▶ _TASK ITEM_:
The records below hold a stretch from the line with "The ratio is" through the line with "50 | 26.7 |"; return exactly those lines, ends included, and nothing more.

▶ _RAW DATA_:
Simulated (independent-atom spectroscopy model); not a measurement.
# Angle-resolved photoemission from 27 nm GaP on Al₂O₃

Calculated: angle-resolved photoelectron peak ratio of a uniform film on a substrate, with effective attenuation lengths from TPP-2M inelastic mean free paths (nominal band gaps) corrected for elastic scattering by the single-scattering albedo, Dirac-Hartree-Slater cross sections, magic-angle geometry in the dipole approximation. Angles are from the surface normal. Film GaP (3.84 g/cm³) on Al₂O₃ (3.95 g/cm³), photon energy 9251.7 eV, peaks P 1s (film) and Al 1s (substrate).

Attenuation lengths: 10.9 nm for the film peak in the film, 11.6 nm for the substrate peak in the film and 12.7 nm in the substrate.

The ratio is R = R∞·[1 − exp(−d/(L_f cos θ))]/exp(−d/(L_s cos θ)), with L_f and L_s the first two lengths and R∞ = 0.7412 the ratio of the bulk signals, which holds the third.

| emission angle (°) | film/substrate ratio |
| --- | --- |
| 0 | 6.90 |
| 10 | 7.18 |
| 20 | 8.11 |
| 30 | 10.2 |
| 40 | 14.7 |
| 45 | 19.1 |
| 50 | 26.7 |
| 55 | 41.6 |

▶ _WRITTEN SOLUTION_:
The ratio is R = R∞·[1 − exp(−d/(L_f cos θ))]/exp(−d/(L_s cos θ)), with L_f and L_s the first two lengths and R∞ = 0.7412 the ratio of the bulk signals, which holds the third.

| emission angle (°) | film/substrate ratio |
| --- | --- |
| 0 | 6.90 |
| 10 | 7.18 |
| 20 | 8.11 |
| 30 | 10.2 |
| 40 | 14.7 |
| 45 | 19.1 |
| 50 | 26.7 |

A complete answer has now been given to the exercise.